WORK ITEM: Would you repeat each line below precisely as it stands?

┌────────

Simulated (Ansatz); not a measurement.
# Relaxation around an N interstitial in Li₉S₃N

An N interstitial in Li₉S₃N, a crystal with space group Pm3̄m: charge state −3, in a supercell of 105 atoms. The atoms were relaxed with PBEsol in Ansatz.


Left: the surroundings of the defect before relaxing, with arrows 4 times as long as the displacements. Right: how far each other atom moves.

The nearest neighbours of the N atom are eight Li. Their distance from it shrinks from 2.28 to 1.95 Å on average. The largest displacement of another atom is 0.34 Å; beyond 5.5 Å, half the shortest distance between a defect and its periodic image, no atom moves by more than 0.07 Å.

└────────

RESPONSE:
Simulated (Ansatz); not a measurement.
# Relaxation around an N interstitial in Li₉S₃N

An N interstitial in Li₉S₃N, a crystal with space group Pm3̄m: charge state −3, in a supercell of 105 atoms. The atoms were relaxed with PBEsol in Ansatz.


Left: the surroundings of the defect before relaxing, with arrows 4 times as long as the displacements. Right: how far each other atom moves.

The nearest neighbours of the N atom are eight Li. Their distance from it shrinks from 2.28 to 1.95 Å on average. The largest displacement of another atom is 0.34 Å; beyond 5.5 Å, half the shortest distance between a defect and its periodic image, no atom moves by more than 0.07 Å.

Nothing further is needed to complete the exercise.